- GIVEN DATA:
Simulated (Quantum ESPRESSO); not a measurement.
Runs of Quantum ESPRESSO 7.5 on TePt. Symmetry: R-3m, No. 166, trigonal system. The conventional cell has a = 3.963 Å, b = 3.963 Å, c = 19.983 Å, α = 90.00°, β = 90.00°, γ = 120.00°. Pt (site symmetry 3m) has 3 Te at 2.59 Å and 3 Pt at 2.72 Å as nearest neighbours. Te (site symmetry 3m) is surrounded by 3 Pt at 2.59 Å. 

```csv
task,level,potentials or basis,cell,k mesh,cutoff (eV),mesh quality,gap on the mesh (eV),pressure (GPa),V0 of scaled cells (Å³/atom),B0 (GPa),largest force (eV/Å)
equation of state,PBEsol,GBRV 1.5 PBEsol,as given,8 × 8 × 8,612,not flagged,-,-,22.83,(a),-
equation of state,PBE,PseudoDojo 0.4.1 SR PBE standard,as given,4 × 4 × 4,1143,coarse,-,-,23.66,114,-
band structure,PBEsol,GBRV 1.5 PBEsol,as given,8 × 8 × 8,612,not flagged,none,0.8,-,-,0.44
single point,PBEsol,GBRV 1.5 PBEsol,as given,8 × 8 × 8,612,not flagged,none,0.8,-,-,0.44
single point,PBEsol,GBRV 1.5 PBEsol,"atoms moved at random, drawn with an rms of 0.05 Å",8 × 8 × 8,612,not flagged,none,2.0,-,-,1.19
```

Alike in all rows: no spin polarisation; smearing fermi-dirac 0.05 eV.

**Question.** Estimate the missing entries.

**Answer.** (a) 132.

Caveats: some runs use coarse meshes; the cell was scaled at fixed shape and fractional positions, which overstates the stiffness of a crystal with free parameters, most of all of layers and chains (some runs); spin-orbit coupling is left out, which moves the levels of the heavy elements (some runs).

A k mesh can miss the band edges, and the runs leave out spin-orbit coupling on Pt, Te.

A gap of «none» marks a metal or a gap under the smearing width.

- WORK ORDER: Would you restate exactly the lines of the material above, from its opening line through the line with "the missing entries.", and output only those?

- TASK RESPONSE:
Simulated (Quantum ESPRESSO); not a measurement.
Runs of Quantum ESPRESSO 7.5 on TePt. Symmetry: R-3m, No. 166, trigonal system. The conventional cell has a = 3.963 Å, b = 3.963 Å, c = 19.983 Å, α = 90.00°, β = 90.00°, γ = 120.00°. Pt (site symmetry 3m) has 3 Te at 2.59 Å and 3 Pt at 2.72 Å as nearest neighbours. Te (site symmetry 3m) is surrounded by 3 Pt at 2.59 Å. 

```csv
task,level,potentials or basis,cell,k mesh,cutoff (eV),mesh quality,gap on the mesh (eV),pressure (GPa),V0 of scaled cells (Å³/atom),B0 (GPa),largest force (eV/Å)
equation of state,PBEsol,GBRV 1.5 PBEsol,as given,8 × 8 × 8,612,not flagged,-,-,22.83,(a),-
equation of state,PBE,PseudoDojo 0.4.1 SR PBE standard,as given,4 × 4 × 4,1143,coarse,-,-,23.66,114,-
band structure,PBEsol,GBRV 1.5 PBEsol,as given,8 × 8 × 8,612,not flagged,none,0.8,-,-,0.44
single point,PBEsol,GBRV 1.5 PBEsol,as given,8 × 8 × 8,612,not flagged,none,0.8,-,-,0.44
single point,PBEsol,GBRV 1.5 PBEsol,"atoms moved at random, drawn with an rms of 0.05 Å",8 × 8 × 8,612,not flagged,none,2.0,-,-,1.19
```

Alike in all rows: no spin polarisation; smearing fermi-dirac 0.05 eV.

**Question.** Estimate the missing entries.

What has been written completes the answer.